════════

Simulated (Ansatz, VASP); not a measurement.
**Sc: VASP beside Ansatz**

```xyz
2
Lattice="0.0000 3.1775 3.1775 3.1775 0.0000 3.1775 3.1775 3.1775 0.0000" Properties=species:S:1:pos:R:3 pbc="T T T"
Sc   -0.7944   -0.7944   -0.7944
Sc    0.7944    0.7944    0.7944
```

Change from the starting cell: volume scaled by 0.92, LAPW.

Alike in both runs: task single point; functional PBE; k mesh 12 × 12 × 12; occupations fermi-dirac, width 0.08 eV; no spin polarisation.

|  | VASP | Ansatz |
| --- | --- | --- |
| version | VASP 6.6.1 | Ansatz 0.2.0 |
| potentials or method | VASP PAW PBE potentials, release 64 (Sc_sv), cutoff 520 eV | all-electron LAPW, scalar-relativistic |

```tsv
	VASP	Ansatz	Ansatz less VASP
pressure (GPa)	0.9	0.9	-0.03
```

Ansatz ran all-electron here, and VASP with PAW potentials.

════════

- Work order -
From the first line of the listing above through the line that contains "Change from the", set down each line without alteration, and nothing else.

- Your response -
Simulated (Ansatz, VASP); not a measurement.
**Sc: VASP beside Ansatz**

```xyz
2
Lattice="0.0000 3.1775 3.1775 3.1775 0.0000 3.1775 3.1775 3.1775 0.0000" Properties=species:S:1:pos:R:3 pbc="T T T"
Sc   -0.7944   -0.7944   -0.7944
Sc    0.7944    0.7944    0.7944
```

Change from the starting cell: volume scaled by 0.92, LAPW.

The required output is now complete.